* **Information provided**
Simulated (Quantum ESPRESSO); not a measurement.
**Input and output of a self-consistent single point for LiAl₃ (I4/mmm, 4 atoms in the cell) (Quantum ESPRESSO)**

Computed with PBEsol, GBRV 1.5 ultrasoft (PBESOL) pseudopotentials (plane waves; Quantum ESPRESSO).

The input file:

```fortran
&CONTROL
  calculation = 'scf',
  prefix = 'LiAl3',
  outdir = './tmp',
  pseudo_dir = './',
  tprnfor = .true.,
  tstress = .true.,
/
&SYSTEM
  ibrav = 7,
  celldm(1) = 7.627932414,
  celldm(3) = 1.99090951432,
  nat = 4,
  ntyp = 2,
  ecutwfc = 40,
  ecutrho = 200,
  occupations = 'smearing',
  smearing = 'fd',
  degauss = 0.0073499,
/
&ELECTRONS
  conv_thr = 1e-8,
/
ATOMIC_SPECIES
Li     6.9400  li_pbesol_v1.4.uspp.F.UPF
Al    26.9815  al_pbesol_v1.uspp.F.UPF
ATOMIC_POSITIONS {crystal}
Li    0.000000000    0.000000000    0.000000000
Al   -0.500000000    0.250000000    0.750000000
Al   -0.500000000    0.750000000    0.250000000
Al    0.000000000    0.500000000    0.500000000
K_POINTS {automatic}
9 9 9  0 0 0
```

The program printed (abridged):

* **Requirement**
Your reply should hold only the lines from the first line of the records through the one with "cell) (Quantum ESPRESSO)**", reproduced word for word.

* **Task answer**
Simulated (Quantum ESPRESSO); not a measurement.
**Input and output of a self-consistent single point for LiAl₃ (I4/mmm, 4 atoms in the cell) (Quantum ESPRESSO)**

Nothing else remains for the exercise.